** Records shown follows **

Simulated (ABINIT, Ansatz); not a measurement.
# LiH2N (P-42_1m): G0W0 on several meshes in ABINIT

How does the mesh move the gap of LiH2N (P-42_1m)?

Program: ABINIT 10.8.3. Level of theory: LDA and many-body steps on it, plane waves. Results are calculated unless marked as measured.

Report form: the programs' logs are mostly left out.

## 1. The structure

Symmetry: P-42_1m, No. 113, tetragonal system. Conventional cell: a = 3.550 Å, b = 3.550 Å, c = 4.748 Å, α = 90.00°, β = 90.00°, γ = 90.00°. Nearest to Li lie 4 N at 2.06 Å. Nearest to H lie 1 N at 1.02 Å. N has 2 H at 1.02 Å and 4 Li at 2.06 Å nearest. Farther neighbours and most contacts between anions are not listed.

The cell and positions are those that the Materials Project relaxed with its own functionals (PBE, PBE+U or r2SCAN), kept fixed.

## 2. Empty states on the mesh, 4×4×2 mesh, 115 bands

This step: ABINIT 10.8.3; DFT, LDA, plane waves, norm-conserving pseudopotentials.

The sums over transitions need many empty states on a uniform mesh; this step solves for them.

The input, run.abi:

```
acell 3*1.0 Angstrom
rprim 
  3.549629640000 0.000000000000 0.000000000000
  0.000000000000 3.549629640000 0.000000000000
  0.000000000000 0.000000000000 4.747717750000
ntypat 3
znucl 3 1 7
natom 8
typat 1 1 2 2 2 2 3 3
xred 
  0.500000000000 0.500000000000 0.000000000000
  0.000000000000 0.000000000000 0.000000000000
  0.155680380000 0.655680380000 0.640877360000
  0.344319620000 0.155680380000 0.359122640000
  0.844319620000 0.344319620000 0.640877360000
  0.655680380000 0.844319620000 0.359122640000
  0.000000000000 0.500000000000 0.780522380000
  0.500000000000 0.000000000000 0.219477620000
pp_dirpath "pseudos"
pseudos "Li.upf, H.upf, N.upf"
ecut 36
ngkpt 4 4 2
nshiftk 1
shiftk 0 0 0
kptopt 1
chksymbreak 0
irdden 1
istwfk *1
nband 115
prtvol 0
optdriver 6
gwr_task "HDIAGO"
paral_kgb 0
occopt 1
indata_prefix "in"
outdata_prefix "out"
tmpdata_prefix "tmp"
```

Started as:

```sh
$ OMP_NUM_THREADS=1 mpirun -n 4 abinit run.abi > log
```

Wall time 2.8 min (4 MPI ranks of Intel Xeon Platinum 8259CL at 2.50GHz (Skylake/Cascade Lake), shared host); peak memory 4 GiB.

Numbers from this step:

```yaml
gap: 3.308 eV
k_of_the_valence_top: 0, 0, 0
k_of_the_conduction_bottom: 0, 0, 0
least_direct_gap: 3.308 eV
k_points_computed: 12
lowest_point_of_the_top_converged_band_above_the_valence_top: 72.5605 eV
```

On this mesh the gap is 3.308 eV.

** End of Records shown **

* _Assigned task_
All lines above from the one containing "# LiH2N (P-42_1m): G0W0" to the one containing "## 1. The structure" must be repeated exactly, both lines included, and no others.

* _Result_
# LiH2N (P-42_1m): G0W0 on several meshes in ABINIT

How does the mesh move the gap of LiH2N (P-42_1m)?

Program: ABINIT 10.8.3. Level of theory: LDA and many-body steps on it, plane waves. Results are calculated unless marked as measured.

Report form: the programs' logs are mostly left out.

## 1. The structure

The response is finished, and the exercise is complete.